**ACTION ITEM**
Your answer must be an exact copy of every record below.

----------

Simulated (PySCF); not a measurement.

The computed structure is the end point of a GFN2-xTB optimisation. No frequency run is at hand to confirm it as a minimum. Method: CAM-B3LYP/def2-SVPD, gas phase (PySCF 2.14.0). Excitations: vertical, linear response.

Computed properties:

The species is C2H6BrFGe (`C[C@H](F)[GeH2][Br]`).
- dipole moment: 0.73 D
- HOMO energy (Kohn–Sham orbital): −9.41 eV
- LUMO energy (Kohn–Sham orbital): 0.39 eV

----------

**ANSWER SPACE**
Simulated (PySCF); not a measurement.

The computed structure is the end point of a GFN2-xTB optimisation. No frequency run is at hand to confirm it as a minimum. Method: CAM-B3LYP/def2-SVPD, gas phase (PySCF 2.14.0). Excitations: vertical, linear response.

Computed properties:

The species is C2H6BrFGe (`C[C@H](F)[GeH2][Br]`).
- dipole moment: 0.73 D
- HOMO energy (Kohn–Sham orbital): −9.41 eV
- LUMO energy (Kohn–Sham orbital): 0.39 eV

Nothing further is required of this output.